● Action item: Would you return, word for word, the lines of the data below from the line with "of their pressures." through the line with "They differ by 0.01 GPa at most.", and no others?

● Data to examine:
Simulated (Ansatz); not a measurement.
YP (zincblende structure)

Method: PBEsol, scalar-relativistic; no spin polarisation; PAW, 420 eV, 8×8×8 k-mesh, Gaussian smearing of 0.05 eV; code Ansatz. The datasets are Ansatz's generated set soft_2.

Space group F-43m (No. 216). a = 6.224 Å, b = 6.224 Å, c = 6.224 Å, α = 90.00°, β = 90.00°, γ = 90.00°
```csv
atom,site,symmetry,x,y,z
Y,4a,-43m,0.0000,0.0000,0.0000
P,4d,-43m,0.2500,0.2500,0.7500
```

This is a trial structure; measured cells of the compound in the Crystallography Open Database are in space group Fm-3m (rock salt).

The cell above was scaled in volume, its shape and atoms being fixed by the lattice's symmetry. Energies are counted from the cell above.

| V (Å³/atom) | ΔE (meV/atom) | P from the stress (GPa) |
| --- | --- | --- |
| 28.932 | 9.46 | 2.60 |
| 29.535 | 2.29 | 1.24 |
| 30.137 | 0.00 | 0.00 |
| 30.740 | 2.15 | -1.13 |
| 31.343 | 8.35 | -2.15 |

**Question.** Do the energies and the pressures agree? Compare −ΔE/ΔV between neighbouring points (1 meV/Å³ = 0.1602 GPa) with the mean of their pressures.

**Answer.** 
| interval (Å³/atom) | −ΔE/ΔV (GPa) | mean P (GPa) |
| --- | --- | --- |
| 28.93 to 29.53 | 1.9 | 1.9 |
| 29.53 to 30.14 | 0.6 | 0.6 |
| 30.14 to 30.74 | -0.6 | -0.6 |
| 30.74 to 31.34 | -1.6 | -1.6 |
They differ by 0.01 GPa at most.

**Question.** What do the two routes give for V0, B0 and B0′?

● Written answer:
**Question.** Do the energies and the pressures agree? Compare −ΔE/ΔV between neighbouring points (1 meV/Å³ = 0.1602 GPa) with the mean of their pressures.

**Answer.** 
| interval (Å³/atom) | −ΔE/ΔV (GPa) | mean P (GPa) |
| --- | --- | --- |
| 28.93 to 29.53 | 1.9 | 1.9 |
| 29.53 to 30.14 | 0.6 | 0.6 |
| 30.14 to 30.74 | -0.6 | -0.6 |
| 30.74 to 31.34 | -1.6 | -1.6 |
They differ by 0.01 GPa at most.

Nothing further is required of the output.